* **Work instruction**: An exact reprint of all the records is the expected answer.

[[ Available data open ]]

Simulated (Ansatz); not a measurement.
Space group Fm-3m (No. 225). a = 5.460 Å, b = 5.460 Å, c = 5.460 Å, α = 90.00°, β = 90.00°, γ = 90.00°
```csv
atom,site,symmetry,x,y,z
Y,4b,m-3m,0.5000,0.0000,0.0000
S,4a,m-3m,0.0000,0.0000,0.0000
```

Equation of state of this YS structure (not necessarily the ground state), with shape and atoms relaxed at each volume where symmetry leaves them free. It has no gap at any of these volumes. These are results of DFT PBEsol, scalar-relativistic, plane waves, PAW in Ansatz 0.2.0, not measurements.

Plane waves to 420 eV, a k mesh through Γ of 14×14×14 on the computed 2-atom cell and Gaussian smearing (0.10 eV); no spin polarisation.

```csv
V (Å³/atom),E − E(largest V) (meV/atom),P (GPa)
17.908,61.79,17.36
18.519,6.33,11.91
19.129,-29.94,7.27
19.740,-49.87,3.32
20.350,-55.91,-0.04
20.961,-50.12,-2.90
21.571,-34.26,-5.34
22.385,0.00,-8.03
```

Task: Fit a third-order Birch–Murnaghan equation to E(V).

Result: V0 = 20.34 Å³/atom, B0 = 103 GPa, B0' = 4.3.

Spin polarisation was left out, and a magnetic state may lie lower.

[[ Available data closed ]]

* **Response area**:
Simulated (Ansatz); not a measurement.
Space group Fm-3m (No. 225). a = 5.460 Å, b = 5.460 Å, c = 5.460 Å, α = 90.00°, β = 90.00°, γ = 90.00°
```csv
atom,site,symmetry,x,y,z
Y,4b,m-3m,0.5000,0.0000,0.0000
S,4a,m-3m,0.0000,0.0000,0.0000
```

Equation of state of this YS structure (not necessarily the ground state), with shape and atoms relaxed at each volume where symmetry leaves them free. It has no gap at any of these volumes. These are results of DFT PBEsol, scalar-relativistic, plane waves, PAW in Ansatz 0.2.0, not measurements.

Plane waves to 420 eV, a k mesh through Γ of 14×14×14 on the computed 2-atom cell and Gaussian smearing (0.10 eV); no spin polarisation.

```csv
V (Å³/atom),E − E(largest V) (meV/atom),P (GPa)
17.908,61.79,17.36
18.519,6.33,11.91
19.129,-29.94,7.27
19.740,-49.87,3.32
20.350,-55.91,-0.04
20.961,-50.12,-2.90
21.571,-34.26,-5.34
22.385,0.00,-8.03
```

Task: Fit a third-order Birch–Murnaghan equation to E(V).

Result: V0 = 20.34 Å³/atom, B0 = 103 GPa, B0' = 4.3.

Spin polarisation was left out, and a magnetic state may lie lower.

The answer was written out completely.